/---
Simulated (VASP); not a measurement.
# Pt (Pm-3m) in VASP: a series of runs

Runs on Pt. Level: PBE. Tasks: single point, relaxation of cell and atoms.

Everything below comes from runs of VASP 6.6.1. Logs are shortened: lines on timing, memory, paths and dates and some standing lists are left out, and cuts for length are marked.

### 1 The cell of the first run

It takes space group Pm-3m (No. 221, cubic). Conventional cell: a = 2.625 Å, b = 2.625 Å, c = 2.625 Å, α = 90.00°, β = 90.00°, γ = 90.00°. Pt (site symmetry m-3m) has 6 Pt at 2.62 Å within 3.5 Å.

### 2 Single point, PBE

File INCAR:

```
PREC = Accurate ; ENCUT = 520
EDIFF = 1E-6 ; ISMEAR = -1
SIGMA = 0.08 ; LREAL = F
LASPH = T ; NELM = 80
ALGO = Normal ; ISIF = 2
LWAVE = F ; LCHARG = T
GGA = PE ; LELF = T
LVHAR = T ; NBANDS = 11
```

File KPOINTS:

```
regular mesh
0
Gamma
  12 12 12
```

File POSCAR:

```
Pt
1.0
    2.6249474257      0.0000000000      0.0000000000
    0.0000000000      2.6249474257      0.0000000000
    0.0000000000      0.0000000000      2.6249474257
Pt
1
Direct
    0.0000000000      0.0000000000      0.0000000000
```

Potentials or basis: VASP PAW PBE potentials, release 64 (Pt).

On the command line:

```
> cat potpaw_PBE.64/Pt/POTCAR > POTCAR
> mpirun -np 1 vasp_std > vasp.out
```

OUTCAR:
\---

> [Task item] Write the complete data out, exactly as above.

> [Task answer]
Simulated (VASP); not a measurement.
# Pt (Pm-3m) in VASP: a series of runs

Runs on Pt. Level: PBE. Tasks: single point, relaxation of cell and atoms.

Everything below comes from runs of VASP 6.6.1. Logs are shortened: lines on timing, memory, paths and dates and some standing lists are left out, and cuts for length are marked.

### 1 The cell of the first run

It takes space group Pm-3m (No. 221, cubic). Conventional cell: a = 2.625 Å, b = 2.625 Å, c = 2.625 Å, α = 90.00°, β = 90.00°, γ = 90.00°. Pt (site symmetry m-3m) has 6 Pt at 2.62 Å within 3.5 Å.

### 2 Single point, PBE

File INCAR:

```
PREC = Accurate ; ENCUT = 520
EDIFF = 1E-6 ; ISMEAR = -1
SIGMA = 0.08 ; LREAL = F
LASPH = T ; NELM = 80
ALGO = Normal ; ISIF = 2
LWAVE = F ; LCHARG = T
GGA = PE ; LELF = T
LVHAR = T ; NBANDS = 11
```

File KPOINTS:

```
regular mesh
0
Gamma
  12 12 12
```

File POSCAR:

```
Pt
1.0
    2.6249474257      0.0000000000      0.0000000000
    0.0000000000      2.6249474257      0.0000000000
    0.0000000000      0.0000000000      2.6249474257
Pt
1
Direct
    0.0000000000      0.0000000000      0.0000000000
```

Potentials or basis: VASP PAW PBE potentials, release 64 (Pt).

On the command line:

```
> cat potpaw_PBE.64/Pt/POTCAR > POTCAR
> mpirun -np 1 vasp_std > vasp.out
```

OUTCAR:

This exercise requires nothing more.